Work order =
Can the data below be echoed back word for word?

Stored data Start Marker
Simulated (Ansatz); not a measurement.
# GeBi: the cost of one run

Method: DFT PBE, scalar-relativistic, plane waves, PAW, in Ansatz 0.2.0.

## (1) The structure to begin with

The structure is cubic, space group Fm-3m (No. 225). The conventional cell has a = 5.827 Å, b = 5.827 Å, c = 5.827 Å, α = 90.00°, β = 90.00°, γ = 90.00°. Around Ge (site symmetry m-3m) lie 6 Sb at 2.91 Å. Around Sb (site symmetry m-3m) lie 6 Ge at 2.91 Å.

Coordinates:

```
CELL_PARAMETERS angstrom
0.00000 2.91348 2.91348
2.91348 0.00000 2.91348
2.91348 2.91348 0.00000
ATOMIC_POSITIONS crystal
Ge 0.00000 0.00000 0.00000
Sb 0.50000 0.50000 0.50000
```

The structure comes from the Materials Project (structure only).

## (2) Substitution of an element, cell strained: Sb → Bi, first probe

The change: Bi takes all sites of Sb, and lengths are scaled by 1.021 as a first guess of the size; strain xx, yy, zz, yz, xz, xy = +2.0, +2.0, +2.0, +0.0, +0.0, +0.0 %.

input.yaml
Stored data End Marker

Answer area =
Simulated (Ansatz); not a measurement.
# GeBi: the cost of one run

Method: DFT PBE, scalar-relativistic, plane waves, PAW, in Ansatz 0.2.0.

## (1) The structure to begin with

The structure is cubic, space group Fm-3m (No. 225). The conventional cell has a = 5.827 Å, b = 5.827 Å, c = 5.827 Å, α = 90.00°, β = 90.00°, γ = 90.00°. Around Ge (site symmetry m-3m) lie 6 Sb at 2.91 Å. Around Sb (site symmetry m-3m) lie 6 Ge at 2.91 Å.

Coordinates:

```
CELL_PARAMETERS angstrom
0.00000 2.91348 2.91348
2.91348 0.00000 2.91348
2.91348 2.91348 0.00000
ATOMIC_POSITIONS crystal
Ge 0.00000 0.00000 0.00000
Sb 0.50000 0.50000 0.50000
```

The structure comes from the Materials Project (structure only).

## (2) Substitution of an element, cell strained: Sb → Bi, first probe

The change: Bi takes all sites of Sb, and lengths are scaled by 1.021 as a first guess of the size; strain xx, yy, zz, yz, xz, xy = +2.0, +2.0, +2.0, +0.0, +0.0, +0.0 %.

input.yaml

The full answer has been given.